PROVIDED RECORDS
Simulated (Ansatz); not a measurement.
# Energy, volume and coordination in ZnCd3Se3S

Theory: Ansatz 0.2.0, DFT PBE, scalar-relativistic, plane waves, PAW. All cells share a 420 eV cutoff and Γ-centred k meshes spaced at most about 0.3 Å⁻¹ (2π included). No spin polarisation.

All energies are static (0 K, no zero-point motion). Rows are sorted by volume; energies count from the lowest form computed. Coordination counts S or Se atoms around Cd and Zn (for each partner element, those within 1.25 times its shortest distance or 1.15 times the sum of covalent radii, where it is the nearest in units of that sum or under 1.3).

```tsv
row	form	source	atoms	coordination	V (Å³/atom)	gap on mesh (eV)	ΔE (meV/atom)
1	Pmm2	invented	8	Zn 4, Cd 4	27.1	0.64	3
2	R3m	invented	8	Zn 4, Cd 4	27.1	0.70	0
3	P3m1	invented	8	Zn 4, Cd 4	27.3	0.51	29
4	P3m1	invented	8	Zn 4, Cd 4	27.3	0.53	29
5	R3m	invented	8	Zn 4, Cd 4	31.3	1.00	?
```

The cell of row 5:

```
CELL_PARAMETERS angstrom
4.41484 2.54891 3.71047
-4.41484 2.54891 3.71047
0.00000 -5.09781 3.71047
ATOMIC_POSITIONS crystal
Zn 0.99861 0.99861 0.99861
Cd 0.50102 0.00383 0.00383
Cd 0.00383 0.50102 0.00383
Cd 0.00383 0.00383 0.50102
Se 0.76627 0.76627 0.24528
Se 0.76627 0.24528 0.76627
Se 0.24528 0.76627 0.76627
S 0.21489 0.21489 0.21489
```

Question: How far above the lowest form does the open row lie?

TASK ITEM
Word for word, copy out the entries.

EXERCISE SOLUTION
Simulated (Ansatz); not a measurement.
# Energy, volume and coordination in ZnCd3Se3S

Theory: Ansatz 0.2.0, DFT PBE, scalar-relativistic, plane waves, PAW. All cells share a 420 eV cutoff and Γ-centred k meshes spaced at most about 0.3 Å⁻¹ (2π included). No spin polarisation.

All energies are static (0 K, no zero-point motion). Rows are sorted by volume; energies count from the lowest form computed. Coordination counts S or Se atoms around Cd and Zn (for each partner element, those within 1.25 times its shortest distance or 1.15 times the sum of covalent radii, where it is the nearest in units of that sum or under 1.3).

```tsv
row	form	source	atoms	coordination	V (Å³/atom)	gap on mesh (eV)	ΔE (meV/atom)
1	Pmm2	invented	8	Zn 4, Cd 4	27.1	0.64	3
2	R3m	invented	8	Zn 4, Cd 4	27.1	0.70	0
3	P3m1	invented	8	Zn 4, Cd 4	27.3	0.51	29
4	P3m1	invented	8	Zn 4, Cd 4	27.3	0.53	29
5	R3m	invented	8	Zn 4, Cd 4	31.3	1.00	?
```

The cell of row 5:

```
CELL_PARAMETERS angstrom
4.41484 2.54891 3.71047
-4.41484 2.54891 3.71047
0.00000 -5.09781 3.71047
ATOMIC_POSITIONS crystal
Zn 0.99861 0.99861 0.99861
Cd 0.50102 0.00383 0.00383
Cd 0.00383 0.50102 0.00383
Cd 0.00383 0.00383 0.50102
Se 0.76627 0.76627 0.24528
Se 0.76627 0.24528 0.76627
Se 0.24528 0.76627 0.76627
S 0.21489 0.21489 0.21489
```

Question: How far above the lowest form does the open row lie?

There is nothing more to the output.